# [WORK ITEM]
How does the data below read from its first line through the line containing "### 1. Set-up"? Print those lines exactly.

# [ENTRIES SUPPLIED]
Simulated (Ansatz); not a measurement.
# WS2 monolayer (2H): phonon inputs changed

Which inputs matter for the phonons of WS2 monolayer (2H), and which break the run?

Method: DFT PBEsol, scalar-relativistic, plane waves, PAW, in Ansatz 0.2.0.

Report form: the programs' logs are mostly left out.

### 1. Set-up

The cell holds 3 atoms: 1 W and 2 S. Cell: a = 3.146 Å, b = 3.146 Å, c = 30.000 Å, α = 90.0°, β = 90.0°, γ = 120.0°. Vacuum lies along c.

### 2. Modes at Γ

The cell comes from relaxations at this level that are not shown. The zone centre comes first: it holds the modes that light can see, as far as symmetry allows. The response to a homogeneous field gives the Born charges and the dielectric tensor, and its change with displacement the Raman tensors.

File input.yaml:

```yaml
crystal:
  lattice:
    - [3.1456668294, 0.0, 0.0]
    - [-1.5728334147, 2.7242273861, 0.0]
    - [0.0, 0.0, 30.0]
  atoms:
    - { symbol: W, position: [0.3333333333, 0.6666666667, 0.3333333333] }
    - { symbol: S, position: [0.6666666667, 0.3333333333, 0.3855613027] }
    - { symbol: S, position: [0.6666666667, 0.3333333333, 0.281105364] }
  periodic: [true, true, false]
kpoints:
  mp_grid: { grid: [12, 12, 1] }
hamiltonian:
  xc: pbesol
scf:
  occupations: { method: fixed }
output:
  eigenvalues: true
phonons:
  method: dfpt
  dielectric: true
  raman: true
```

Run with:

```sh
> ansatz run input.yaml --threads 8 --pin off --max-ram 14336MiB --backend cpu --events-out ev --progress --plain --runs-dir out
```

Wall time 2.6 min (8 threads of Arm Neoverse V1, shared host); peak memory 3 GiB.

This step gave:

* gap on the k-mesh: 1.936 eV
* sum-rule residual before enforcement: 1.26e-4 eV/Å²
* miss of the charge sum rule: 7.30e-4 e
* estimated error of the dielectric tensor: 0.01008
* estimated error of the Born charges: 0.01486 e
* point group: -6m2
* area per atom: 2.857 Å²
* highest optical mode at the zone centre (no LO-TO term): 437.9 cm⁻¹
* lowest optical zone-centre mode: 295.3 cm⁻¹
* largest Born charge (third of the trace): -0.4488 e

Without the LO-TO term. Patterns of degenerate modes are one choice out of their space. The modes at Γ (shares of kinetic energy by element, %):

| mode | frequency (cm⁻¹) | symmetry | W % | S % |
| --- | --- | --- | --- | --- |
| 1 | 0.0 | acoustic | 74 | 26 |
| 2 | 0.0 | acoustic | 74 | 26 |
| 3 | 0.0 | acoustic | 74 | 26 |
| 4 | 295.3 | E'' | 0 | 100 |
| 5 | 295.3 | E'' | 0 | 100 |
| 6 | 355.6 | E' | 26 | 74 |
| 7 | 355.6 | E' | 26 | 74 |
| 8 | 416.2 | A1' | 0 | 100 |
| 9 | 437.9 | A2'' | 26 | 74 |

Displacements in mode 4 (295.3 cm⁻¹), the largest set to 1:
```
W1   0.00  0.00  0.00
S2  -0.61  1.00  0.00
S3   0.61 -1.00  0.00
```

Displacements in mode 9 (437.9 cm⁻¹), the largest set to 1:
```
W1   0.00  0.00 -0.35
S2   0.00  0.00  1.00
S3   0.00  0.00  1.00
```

# [ANSWER SPACE]
Simulated (Ansatz); not a measurement.
# WS2 monolayer (2H): phonon inputs changed

Which inputs matter for the phonons of WS2 monolayer (2H), and which break the run?

Method: DFT PBEsol, scalar-relativistic, plane waves, PAW, in Ansatz 0.2.0.

Report form: the programs' logs are mostly left out.

### 1. Set-up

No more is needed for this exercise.